Work request: Among the lines below, keep only those from the one containing "- Valence electrons: 56" through the one containing "- k-points at the start of the run: 26", and reproduce them exactly.

========

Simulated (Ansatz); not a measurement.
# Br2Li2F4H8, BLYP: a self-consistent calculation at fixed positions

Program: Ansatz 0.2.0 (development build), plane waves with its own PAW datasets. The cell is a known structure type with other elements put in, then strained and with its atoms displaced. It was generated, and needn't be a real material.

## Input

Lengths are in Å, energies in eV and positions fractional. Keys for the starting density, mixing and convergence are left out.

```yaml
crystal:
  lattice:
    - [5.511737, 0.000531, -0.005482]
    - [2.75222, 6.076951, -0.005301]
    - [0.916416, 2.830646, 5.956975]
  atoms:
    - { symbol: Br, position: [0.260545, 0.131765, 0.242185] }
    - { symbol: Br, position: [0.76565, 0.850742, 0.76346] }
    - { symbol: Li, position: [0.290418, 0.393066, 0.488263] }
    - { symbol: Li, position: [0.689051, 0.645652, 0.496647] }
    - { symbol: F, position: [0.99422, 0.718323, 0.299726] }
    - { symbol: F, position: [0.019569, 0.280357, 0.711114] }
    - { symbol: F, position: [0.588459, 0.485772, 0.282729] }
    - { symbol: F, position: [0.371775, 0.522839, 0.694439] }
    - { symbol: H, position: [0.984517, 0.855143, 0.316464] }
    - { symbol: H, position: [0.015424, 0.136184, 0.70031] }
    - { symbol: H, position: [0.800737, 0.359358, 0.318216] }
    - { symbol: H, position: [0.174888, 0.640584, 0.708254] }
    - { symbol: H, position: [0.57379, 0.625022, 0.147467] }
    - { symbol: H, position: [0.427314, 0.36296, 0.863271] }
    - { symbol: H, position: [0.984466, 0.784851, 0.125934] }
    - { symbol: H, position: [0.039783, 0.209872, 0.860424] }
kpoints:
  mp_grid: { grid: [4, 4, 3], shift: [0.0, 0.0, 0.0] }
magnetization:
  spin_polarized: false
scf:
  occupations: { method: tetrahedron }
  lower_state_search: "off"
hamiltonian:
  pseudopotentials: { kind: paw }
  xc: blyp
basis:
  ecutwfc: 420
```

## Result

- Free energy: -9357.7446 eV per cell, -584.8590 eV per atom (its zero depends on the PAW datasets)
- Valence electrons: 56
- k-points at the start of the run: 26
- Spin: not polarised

========

Response box:
- Valence electrons: 56
- k-points at the start of the run: 26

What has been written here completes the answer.